▸ WORK INSTRUCTION
Print, in exact form, the lines below from the one containing "Write the native" through the one containing "spin polarisation |", and omit all others.

◇ ◇ ◇ ◇

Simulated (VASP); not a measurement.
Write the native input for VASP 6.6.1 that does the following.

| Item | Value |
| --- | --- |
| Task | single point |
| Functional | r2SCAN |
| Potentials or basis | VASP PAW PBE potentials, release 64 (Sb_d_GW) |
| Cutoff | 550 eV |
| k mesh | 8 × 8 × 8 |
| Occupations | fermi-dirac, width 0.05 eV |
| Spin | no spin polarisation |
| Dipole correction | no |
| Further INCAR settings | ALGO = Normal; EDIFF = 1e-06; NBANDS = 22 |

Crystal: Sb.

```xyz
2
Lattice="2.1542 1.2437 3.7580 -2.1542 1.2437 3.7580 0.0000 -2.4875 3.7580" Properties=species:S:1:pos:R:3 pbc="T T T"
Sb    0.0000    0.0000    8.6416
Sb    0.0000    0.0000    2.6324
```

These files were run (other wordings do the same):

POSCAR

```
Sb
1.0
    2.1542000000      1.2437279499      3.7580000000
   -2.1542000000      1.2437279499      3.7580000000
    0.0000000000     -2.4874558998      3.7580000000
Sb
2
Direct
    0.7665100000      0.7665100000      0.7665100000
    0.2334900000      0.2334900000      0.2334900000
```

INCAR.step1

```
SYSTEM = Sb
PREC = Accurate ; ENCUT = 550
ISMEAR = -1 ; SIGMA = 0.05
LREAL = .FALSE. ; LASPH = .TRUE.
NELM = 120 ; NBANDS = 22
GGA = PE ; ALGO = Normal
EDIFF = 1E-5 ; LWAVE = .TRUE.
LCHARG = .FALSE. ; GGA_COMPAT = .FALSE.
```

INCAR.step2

◇ ◇ ◇ ◇

▸ RESULT
Write the native input for VASP 6.6.1 that does the following.

| Item | Value |
| --- | --- |
| Task | single point |
| Functional | r2SCAN |
| Potentials or basis | VASP PAW PBE potentials, release 64 (Sb_d_GW) |
| Cutoff | 550 eV |
| k mesh | 8 × 8 × 8 |
| Occupations | fermi-dirac, width 0.05 eV |
| Spin | no spin polarisation |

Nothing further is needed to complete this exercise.